====== Source material
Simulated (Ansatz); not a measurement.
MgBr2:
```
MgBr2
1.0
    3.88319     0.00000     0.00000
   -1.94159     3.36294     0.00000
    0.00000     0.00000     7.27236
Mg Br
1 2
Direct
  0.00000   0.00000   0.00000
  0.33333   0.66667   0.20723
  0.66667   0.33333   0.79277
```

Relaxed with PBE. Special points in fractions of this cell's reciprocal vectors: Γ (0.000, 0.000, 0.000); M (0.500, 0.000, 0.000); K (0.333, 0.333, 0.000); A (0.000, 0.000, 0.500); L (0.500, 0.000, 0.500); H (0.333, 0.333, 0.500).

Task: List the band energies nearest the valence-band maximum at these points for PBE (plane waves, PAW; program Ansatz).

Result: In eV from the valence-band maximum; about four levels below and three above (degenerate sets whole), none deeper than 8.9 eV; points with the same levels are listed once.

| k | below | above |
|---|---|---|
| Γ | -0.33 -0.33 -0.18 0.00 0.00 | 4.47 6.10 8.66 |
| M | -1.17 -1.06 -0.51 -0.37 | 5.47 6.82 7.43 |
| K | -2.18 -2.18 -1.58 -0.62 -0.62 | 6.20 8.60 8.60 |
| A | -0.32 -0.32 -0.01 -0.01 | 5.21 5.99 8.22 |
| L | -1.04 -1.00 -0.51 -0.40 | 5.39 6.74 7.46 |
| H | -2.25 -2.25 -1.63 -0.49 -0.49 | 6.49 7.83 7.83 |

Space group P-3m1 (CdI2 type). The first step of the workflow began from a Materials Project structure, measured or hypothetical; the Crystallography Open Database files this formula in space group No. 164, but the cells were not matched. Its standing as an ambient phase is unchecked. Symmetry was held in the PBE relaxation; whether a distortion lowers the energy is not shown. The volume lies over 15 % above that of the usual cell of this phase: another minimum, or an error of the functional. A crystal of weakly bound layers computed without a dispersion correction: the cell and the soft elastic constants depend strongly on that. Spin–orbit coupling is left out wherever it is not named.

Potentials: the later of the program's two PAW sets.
============

▸ **Assignment**
As listed above, the lines from the line with "6.82 7.43 |" to the line with "7.83 7.83 |" are to be echoed exactly, with both ends included and nothing added.

▸ **Result**
| M | -1.17 -1.06 -0.51 -0.37 | 5.47 6.82 7.43 |
| K | -2.18 -2.18 -1.58 -0.62 -0.62 | 6.20 8.60 8.60 |
| A | -0.32 -0.32 -0.01 -0.01 | 5.21 5.99 8.22 |
| L | -1.04 -1.00 -0.51 -0.40 | 5.39 6.74 7.46 |
| H | -2.25 -2.25 -1.63 -0.49 -0.49 | 6.49 7.83 7.83 |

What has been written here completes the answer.